* **TASK ITEM**
Keeping every word in place, write out the entries that come next.

* **AVAILABLE DATA**
****************************************

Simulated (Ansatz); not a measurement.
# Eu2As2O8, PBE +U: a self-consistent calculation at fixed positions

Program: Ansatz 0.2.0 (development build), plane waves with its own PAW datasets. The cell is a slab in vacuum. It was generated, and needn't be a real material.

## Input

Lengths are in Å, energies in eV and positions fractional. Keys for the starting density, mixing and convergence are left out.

****************************************

* **ANSWER SPACE**
Simulated (Ansatz); not a measurement.
# Eu2As2O8, PBE +U: a self-consistent calculation at fixed positions

Program: Ansatz 0.2.0 (development build), plane waves with its own PAW datasets. The cell is a slab in vacuum. It was generated, and needn't be a real material.

## Input

Lengths are in Å, energies in eV and positions fractional. Keys for the starting density, mixing and convergence are left out.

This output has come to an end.